Requirement:
The lines that make up this material should each be returned exactly.

Information:
------

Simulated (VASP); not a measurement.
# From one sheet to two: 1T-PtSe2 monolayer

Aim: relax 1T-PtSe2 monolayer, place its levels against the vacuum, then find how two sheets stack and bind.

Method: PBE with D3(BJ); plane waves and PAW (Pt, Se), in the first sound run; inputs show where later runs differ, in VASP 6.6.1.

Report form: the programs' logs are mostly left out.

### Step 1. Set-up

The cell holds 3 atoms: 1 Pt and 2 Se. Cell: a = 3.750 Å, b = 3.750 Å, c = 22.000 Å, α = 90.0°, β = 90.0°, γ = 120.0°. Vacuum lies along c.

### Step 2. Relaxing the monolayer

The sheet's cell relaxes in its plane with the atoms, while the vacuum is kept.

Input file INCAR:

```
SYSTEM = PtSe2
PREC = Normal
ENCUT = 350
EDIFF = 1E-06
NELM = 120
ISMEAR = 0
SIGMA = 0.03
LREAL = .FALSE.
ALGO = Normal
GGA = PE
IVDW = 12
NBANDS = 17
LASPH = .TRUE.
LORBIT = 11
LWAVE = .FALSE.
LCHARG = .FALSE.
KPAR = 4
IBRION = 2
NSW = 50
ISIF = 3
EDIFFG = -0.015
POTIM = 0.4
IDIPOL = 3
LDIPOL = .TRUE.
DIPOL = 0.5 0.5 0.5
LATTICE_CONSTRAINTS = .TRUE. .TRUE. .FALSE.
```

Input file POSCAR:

------

Result:
Simulated (VASP); not a measurement.
# From one sheet to two: 1T-PtSe2 monolayer

Aim: relax 1T-PtSe2 monolayer, place its levels against the vacuum, then find how two sheets stack and bind.

Method: PBE with D3(BJ); plane waves and PAW (Pt, Se), in the first sound run; inputs show where later runs differ, in VASP 6.6.1.

Report form: the programs' logs are mostly left out.

### Step 1. Set-up

The cell holds 3 atoms: 1 Pt and 2 Se. Cell: a = 3.750 Å, b = 3.750 Å, c = 22.000 Å, α = 90.0°, β = 90.0°, γ = 120.0°. Vacuum lies along c.

### Step 2. Relaxing the monolayer

The sheet's cell relaxes in its plane with the atoms, while the vacuum is kept.

Input file INCAR:

```
SYSTEM = PtSe2
PREC = Normal
ENCUT = 350
EDIFF = 1E-06
NELM = 120
ISMEAR = 0
SIGMA = 0.03
LREAL = .FALSE.
ALGO = Normal
GGA = PE
IVDW = 12
NBANDS = 17
LASPH = .TRUE.
LORBIT = 11
LWAVE = .FALSE.
LCHARG = .FALSE.
KPAR = 4
IBRION = 2
NSW = 50
ISIF = 3
EDIFFG = -0.015
POTIM = 0.4
IDIPOL = 3
LDIPOL = .TRUE.
DIPOL = 0.5 0.5 0.5
LATTICE_CONSTRAINTS = .TRUE. .TRUE. .FALSE.
```

Input file POSCAR:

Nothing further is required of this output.